### Assignment
Only the lines below, from the one with "Atom | Electrons |" through the one with "-1 | 3.548 | 2.65 | 0.00 |", are to be written out, exactly.

════════════════════
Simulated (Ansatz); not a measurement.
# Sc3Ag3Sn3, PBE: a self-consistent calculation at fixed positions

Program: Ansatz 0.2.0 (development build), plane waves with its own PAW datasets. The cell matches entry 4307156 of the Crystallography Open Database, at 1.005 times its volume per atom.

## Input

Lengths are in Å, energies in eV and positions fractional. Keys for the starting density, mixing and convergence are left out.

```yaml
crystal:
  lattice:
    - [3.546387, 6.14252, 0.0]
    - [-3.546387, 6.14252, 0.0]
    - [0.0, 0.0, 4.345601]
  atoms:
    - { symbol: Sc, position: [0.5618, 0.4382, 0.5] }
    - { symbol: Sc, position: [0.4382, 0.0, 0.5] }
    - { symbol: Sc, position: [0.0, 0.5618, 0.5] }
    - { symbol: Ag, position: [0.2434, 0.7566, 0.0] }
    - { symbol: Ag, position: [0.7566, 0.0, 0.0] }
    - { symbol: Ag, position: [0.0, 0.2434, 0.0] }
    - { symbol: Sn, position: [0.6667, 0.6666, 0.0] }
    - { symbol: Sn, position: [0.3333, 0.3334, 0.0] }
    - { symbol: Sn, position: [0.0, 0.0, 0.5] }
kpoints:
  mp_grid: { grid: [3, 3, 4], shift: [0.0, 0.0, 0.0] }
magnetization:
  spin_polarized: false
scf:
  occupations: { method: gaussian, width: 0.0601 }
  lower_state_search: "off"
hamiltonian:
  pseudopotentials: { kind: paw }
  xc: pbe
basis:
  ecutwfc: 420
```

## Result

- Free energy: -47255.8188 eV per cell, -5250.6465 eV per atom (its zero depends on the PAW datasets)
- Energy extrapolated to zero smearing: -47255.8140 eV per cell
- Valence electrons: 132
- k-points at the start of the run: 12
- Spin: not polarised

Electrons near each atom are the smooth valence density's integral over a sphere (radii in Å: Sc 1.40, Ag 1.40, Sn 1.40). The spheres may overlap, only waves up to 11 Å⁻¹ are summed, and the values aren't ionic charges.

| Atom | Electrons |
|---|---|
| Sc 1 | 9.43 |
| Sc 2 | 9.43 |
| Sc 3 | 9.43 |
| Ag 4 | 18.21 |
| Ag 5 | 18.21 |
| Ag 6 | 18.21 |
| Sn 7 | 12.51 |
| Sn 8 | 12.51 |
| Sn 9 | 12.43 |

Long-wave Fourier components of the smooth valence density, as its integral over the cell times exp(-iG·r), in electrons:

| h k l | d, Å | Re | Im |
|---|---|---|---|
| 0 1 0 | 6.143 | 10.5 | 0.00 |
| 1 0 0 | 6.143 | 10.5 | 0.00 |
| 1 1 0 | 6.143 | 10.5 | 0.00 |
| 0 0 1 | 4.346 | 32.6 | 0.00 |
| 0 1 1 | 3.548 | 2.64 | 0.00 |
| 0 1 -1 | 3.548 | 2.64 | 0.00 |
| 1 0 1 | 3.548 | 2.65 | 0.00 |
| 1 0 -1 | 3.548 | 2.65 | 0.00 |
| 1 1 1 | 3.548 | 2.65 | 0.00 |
════════════════════

### Task answer
| Atom | Electrons |
|---|---|
| Sc 1 | 9.43 |
| Sc 2 | 9.43 |
| Sc 3 | 9.43 |
| Ag 4 | 18.21 |
| Ag 5 | 18.21 |
| Ag 6 | 18.21 |
| Sn 7 | 12.51 |
| Sn 8 | 12.51 |
| Sn 9 | 12.43 |

Long-wave Fourier components of the smooth valence density, as its integral over the cell times exp(-iG·r), in electrons:

| h k l | d, Å | Re | Im |
|---|---|---|---|
| 0 1 0 | 6.143 | 10.5 | 0.00 |
| 1 0 0 | 6.143 | 10.5 | 0.00 |
| 1 1 0 | 6.143 | 10.5 | 0.00 |
| 0 0 1 | 4.346 | 32.6 | 0.00 |
| 0 1 1 | 3.548 | 2.64 | 0.00 |
| 0 1 -1 | 3.548 | 2.64 | 0.00 |
| 1 0 1 | 3.548 | 2.65 | 0.00 |
| 1 0 -1 | 3.548 | 2.65 | 0.00 |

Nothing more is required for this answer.